========================================================================
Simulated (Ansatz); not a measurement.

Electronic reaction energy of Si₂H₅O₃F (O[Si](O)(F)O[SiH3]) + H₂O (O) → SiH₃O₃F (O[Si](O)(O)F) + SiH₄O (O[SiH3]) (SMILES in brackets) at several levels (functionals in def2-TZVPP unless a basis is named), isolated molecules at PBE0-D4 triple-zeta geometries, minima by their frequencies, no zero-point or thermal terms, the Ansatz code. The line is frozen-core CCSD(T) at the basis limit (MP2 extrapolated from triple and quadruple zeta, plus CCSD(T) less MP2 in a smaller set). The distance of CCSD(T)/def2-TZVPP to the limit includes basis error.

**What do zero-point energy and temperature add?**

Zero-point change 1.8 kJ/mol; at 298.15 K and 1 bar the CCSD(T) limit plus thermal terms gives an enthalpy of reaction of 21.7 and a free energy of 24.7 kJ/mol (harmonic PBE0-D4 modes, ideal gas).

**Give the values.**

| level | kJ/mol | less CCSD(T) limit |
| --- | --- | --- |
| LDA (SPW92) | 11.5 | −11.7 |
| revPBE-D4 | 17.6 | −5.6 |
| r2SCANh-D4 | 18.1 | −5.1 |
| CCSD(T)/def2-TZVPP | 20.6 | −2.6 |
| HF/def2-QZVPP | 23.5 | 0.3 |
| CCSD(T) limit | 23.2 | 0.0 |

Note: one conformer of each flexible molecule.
========================================================================

● **Requirement**
Please reproduce, exactly as written, the lines of the records from the first line through the one containing "20.6 | −2.6 |".

● **Written answer**
Simulated (Ansatz); not a measurement.

Electronic reaction energy of Si₂H₅O₃F (O[Si](O)(F)O[SiH3]) + H₂O (O) → SiH₃O₃F (O[Si](O)(O)F) + SiH₄O (O[SiH3]) (SMILES in brackets) at several levels (functionals in def2-TZVPP unless a basis is named), isolated molecules at PBE0-D4 triple-zeta geometries, minima by their frequencies, no zero-point or thermal terms, the Ansatz code. The line is frozen-core CCSD(T) at the basis limit (MP2 extrapolated from triple and quadruple zeta, plus CCSD(T) less MP2 in a smaller set). The distance of CCSD(T)/def2-TZVPP to the limit includes basis error.

**What do zero-point energy and temperature add?**

Zero-point change 1.8 kJ/mol; at 298.15 K and 1 bar the CCSD(T) limit plus thermal terms gives an enthalpy of reaction of 21.7 and a free energy of 24.7 kJ/mol (harmonic PBE0-D4 modes, ideal gas).

**Give the values.**

| level | kJ/mol | less CCSD(T) limit |
| --- | --- | --- |
| LDA (SPW92) | 11.5 | −11.7 |
| revPBE-D4 | 17.6 | −5.6 |
| r2SCANh-D4 | 18.1 | −5.1 |
| CCSD(T)/def2-TZVPP | 20.6 | −2.6 |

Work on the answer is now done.